> _Assignment_
Repeat, exactly as written, the lines of the records below from the first through the line with "POTCAR, in this", but none past it.

> _Input data_
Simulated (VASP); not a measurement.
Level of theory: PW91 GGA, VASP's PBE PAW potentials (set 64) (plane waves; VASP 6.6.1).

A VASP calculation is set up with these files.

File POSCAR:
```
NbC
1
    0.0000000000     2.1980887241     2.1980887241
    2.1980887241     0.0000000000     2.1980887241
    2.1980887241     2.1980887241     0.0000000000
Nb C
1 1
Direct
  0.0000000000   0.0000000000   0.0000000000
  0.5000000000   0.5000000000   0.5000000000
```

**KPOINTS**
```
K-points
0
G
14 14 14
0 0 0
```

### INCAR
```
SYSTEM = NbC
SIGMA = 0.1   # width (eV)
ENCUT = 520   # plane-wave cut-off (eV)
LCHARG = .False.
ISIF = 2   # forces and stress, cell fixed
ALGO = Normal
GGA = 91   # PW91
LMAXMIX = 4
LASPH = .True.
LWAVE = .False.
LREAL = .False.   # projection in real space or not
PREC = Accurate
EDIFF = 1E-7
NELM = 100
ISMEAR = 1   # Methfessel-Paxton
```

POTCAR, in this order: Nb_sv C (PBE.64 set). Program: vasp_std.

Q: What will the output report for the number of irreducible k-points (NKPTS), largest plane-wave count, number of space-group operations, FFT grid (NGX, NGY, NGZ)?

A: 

> _Written answer_
Simulated (VASP); not a measurement.
Level of theory: PW91 GGA, VASP's PBE PAW potentials (set 64) (plane waves; VASP 6.6.1).

A VASP calculation is set up with these files.

File POSCAR:
```
NbC
1
    0.0000000000     2.1980887241     2.1980887241
    2.1980887241     0.0000000000     2.1980887241
    2.1980887241     2.1980887241     0.0000000000
Nb C
1 1
Direct
  0.0000000000   0.0000000000   0.0000000000
  0.5000000000   0.5000000000   0.5000000000
```

**KPOINTS**
```
K-points
0
G
14 14 14
0 0 0
```

### INCAR
```
SYSTEM = NbC
SIGMA = 0.1   # width (eV)
ENCUT = 520   # plane-wave cut-off (eV)
LCHARG = .False.
ISIF = 2   # forces and stress, cell fixed
ALGO = Normal
GGA = 91   # PW91
LMAXMIX = 4
LASPH = .True.
LWAVE = .False.
LREAL = .False.   # projection in real space or not
PREC = Accurate
EDIFF = 1E-7
NELM = 100
ISMEAR = 1   # Methfessel-Paxton
```

POTCAR, in this order: Nb_sv C (PBE.64 set). Program: vasp_std.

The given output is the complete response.